____ Material supplied

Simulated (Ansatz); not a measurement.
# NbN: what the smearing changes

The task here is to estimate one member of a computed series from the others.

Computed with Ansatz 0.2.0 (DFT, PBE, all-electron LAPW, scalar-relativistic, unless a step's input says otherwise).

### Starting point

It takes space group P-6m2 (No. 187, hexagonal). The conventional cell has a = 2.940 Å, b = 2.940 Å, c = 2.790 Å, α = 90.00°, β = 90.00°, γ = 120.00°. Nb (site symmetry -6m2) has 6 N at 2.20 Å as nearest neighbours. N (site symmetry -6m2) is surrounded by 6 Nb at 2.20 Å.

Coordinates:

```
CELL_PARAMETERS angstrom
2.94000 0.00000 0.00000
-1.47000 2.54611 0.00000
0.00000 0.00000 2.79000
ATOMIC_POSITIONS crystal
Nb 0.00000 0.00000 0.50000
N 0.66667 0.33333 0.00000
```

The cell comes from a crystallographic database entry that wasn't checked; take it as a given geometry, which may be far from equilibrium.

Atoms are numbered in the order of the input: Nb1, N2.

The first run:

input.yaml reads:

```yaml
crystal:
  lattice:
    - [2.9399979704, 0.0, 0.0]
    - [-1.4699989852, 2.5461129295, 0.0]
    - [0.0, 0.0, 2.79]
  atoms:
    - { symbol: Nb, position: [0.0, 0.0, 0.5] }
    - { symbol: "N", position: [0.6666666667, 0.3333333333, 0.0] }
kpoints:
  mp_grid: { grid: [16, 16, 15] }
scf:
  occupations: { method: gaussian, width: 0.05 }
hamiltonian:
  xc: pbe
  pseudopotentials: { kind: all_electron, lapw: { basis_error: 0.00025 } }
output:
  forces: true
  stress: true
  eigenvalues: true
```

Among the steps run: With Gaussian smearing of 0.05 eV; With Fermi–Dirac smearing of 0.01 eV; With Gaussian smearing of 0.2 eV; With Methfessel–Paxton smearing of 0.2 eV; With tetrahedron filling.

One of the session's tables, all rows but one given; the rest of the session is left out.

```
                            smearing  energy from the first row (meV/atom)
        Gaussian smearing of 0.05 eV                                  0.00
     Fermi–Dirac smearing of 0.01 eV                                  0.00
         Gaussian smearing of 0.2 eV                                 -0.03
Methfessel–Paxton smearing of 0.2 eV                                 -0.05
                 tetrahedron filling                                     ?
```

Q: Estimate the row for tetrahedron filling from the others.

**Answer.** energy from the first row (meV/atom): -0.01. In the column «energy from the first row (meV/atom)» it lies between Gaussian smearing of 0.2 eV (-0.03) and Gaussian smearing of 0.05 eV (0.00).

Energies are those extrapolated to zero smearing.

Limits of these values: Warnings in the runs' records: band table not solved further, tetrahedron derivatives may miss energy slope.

________

Brief
Write out the listing's lines exactly, from its first line through the line that contains "### Starting point", and stop there.

Response
Simulated (Ansatz); not a measurement.
# NbN: what the smearing changes

The task here is to estimate one member of a computed series from the others.

Computed with Ansatz 0.2.0 (DFT, PBE, all-electron LAPW, scalar-relativistic, unless a step's input says otherwise).

### Starting point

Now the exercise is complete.